## [Extracted data]
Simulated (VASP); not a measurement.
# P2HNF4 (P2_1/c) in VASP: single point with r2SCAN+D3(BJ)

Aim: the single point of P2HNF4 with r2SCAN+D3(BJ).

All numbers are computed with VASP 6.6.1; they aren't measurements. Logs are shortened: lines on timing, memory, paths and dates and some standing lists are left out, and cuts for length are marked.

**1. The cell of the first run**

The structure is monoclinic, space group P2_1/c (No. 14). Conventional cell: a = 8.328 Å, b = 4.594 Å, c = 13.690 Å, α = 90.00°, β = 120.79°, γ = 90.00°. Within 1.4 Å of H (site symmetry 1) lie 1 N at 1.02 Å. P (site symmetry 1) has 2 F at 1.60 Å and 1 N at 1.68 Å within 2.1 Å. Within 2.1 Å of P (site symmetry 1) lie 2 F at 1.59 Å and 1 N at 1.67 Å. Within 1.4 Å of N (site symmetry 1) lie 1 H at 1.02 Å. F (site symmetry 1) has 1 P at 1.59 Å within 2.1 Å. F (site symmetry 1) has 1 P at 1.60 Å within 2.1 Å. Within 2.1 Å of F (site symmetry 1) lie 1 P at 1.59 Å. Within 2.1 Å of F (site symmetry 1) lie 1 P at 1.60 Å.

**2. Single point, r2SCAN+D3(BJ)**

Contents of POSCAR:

## [Work task]
In this exercise, the data above is to be printed exactly.

## [Written solution]
Simulated (VASP); not a measurement.
# P2HNF4 (P2_1/c) in VASP: single point with r2SCAN+D3(BJ)

Aim: the single point of P2HNF4 with r2SCAN+D3(BJ).

All numbers are computed with VASP 6.6.1; they aren't measurements. Logs are shortened: lines on timing, memory, paths and dates and some standing lists are left out, and cuts for length are marked.

**1. The cell of the first run**

The structure is monoclinic, space group P2_1/c (No. 14). Conventional cell: a = 8.328 Å, b = 4.594 Å, c = 13.690 Å, α = 90.00°, β = 120.79°, γ = 90.00°. Within 1.4 Å of H (site symmetry 1) lie 1 N at 1.02 Å. P (site symmetry 1) has 2 F at 1.60 Å and 1 N at 1.68 Å within 2.1 Å. Within 2.1 Å of P (site symmetry 1) lie 2 F at 1.59 Å and 1 N at 1.67 Å. Within 1.4 Å of N (site symmetry 1) lie 1 H at 1.02 Å. F (site symmetry 1) has 1 P at 1.59 Å within 2.1 Å. F (site symmetry 1) has 1 P at 1.60 Å within 2.1 Å. Within 2.1 Å of F (site symmetry 1) lie 1 P at 1.59 Å. Within 2.1 Å of F (site symmetry 1) lie 1 P at 1.60 Å.

**2. Single point, r2SCAN+D3(BJ)**

Contents of POSCAR:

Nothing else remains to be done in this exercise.